**Work request:** Write out every entry below word for word, leaving nothing out.

#####

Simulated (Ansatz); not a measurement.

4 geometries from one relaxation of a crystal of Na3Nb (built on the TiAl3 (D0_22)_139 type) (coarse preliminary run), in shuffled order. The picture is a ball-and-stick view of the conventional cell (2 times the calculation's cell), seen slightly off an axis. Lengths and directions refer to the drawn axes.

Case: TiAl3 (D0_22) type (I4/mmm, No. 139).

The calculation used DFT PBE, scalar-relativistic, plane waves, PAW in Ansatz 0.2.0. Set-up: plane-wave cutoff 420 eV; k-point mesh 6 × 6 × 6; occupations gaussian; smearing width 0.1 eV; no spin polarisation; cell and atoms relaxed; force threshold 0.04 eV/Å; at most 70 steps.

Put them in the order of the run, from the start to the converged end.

#####

**Answer box:**
Simulated (Ansatz); not a measurement.

4 geometries from one relaxation of a crystal of Na3Nb (built on the TiAl3 (D0_22)_139 type) (coarse preliminary run), in shuffled order. The picture is a ball-and-stick view of the conventional cell (2 times the calculation's cell), seen slightly off an axis. Lengths and directions refer to the drawn axes.

Case: TiAl3 (D0_22) type (I4/mmm, No. 139).

The calculation used DFT PBE, scalar-relativistic, plane waves, PAW in Ansatz 0.2.0. Set-up: plane-wave cutoff 420 eV; k-point mesh 6 × 6 × 6; occupations gaussian; smearing width 0.1 eV; no spin polarisation; cell and atoms relaxed; force threshold 0.04 eV/Å; at most 70 steps.

Put them in the order of the run, from the start to the converged end.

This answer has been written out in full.